→ **Requirement**
Nothing is needed except the lines below that run from the one with "The structure was" through the one with "The substituted atoms", repeated exactly.

══════

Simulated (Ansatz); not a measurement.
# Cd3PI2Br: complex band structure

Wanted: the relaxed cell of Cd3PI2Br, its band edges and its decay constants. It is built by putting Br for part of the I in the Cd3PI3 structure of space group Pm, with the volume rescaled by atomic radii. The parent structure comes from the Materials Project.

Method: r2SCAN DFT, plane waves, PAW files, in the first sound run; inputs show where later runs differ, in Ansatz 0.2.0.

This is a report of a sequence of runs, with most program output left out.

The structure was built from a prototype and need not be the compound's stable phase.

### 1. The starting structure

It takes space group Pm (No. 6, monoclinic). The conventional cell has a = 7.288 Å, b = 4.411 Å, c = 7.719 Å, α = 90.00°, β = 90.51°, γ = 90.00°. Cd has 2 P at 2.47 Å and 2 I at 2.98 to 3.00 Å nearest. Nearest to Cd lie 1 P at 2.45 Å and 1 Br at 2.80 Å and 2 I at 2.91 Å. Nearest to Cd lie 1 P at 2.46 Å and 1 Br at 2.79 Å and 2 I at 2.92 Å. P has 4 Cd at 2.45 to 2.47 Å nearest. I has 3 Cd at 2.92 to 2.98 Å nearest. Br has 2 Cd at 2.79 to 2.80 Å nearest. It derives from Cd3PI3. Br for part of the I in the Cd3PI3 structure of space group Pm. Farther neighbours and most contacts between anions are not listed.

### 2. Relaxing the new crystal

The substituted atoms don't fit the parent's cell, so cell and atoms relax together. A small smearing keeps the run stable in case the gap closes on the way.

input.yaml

══════

→ **Response**
The structure was built from a prototype and need not be the compound's stable phase.

### 1. The starting structure

It takes space group Pm (No. 6, monoclinic). The conventional cell has a = 7.288 Å, b = 4.411 Å, c = 7.719 Å, α = 90.00°, β = 90.51°, γ = 90.00°. Cd has 2 P at 2.47 Å and 2 I at 2.98 to 3.00 Å nearest. Nearest to Cd lie 1 P at 2.45 Å and 1 Br at 2.80 Å and 2 I at 2.91 Å. Nearest to Cd lie 1 P at 2.46 Å and 1 Br at 2.79 Å and 2 I at 2.92 Å. P has 4 Cd at 2.45 to 2.47 Å nearest. I has 3 Cd at 2.92 to 2.98 Å nearest. Br has 2 Cd at 2.79 to 2.80 Å nearest. It derives from Cd3PI3. Br for part of the I in the Cd3PI3 structure of space group Pm. Farther neighbours and most contacts between anions are not listed.

### 2. Relaxing the new crystal

The substituted atoms don't fit the parent's cell, so cell and atoms relax together. A small smearing keeps the run stable in case the gap closes on the way.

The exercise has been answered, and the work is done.